— EXCERPTED DATA —
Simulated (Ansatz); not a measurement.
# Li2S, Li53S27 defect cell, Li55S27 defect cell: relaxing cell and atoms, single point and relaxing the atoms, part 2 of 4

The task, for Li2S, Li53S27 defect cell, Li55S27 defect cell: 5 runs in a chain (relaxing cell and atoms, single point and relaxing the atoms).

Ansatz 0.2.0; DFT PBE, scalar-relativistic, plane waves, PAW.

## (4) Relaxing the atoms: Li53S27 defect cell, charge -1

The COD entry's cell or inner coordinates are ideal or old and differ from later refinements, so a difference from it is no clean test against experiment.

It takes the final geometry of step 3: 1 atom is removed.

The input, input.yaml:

— ACTION ITEM —
Lines wanted from the listing above: the line with "## (4) Relaxing" up to and including the line with "It takes the". Please write them out exactly, adding nothing else.

— ANSWER SPACE —
## (4) Relaxing the atoms: Li53S27 defect cell, charge -1

The COD entry's cell or inner coordinates are ideal or old and differ from later refinements, so a difference from it is no clean test against experiment.

It takes the final geometry of step 3: 1 atom is removed.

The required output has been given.